● **Assignment**:
Repeat exactly what appears from the opening line of the listing to the line with "Before any relaxation, the", inclusive.

--------
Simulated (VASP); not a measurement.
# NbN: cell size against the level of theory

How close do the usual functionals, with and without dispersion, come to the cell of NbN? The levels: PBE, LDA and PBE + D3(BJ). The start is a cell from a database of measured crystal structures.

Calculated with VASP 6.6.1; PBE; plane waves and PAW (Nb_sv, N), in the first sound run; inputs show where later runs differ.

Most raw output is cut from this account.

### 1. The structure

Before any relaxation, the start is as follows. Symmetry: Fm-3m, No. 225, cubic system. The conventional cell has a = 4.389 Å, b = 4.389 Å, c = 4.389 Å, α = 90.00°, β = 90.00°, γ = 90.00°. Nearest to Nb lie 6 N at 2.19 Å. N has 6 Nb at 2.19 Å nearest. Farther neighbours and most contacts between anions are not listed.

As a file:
--------

● **Your response**:
Simulated (VASP); not a measurement.
# NbN: cell size against the level of theory

How close do the usual functionals, with and without dispersion, come to the cell of NbN? The levels: PBE, LDA and PBE + D3(BJ). The start is a cell from a database of measured crystal structures.

Calculated with VASP 6.6.1; PBE; plane waves and PAW (Nb_sv, N), in the first sound run; inputs show where later runs differ.

Most raw output is cut from this account.

### 1. The structure

Before any relaxation, the start is as follows. Symmetry: Fm-3m, No. 225, cubic system. The conventional cell has a = 4.389 Å, b = 4.389 Å, c = 4.389 Å, α = 90.00°, β = 90.00°, γ = 90.00°. Nearest to Nb lie 6 N at 2.19 Å. N has 6 Nb at 2.19 Å nearest. Farther neighbours and most contacts between anions are not listed.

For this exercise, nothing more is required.